**Work request:**
Every entry, from the first to the last, should be written out exactly.

%%
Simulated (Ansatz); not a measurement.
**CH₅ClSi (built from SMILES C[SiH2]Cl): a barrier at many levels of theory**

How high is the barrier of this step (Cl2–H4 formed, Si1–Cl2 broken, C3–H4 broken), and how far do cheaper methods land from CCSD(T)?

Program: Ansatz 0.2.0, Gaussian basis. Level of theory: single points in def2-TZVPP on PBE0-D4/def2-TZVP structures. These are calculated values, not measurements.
%%

**Exercise result:**
Simulated (Ansatz); not a measurement.
**CH₅ClSi (built from SMILES C[SiH2]Cl): a barrier at many levels of theory**

How high is the barrier of this step (Cl2–H4 formed, Si1–Cl2 broken, C3–H4 broken), and how far do cheaper methods land from CCSD(T)?

Program: Ansatz 0.2.0, Gaussian basis. Level of theory: single points in def2-TZVPP on PBE0-D4/def2-TZVP structures. These are calculated values, not measurements.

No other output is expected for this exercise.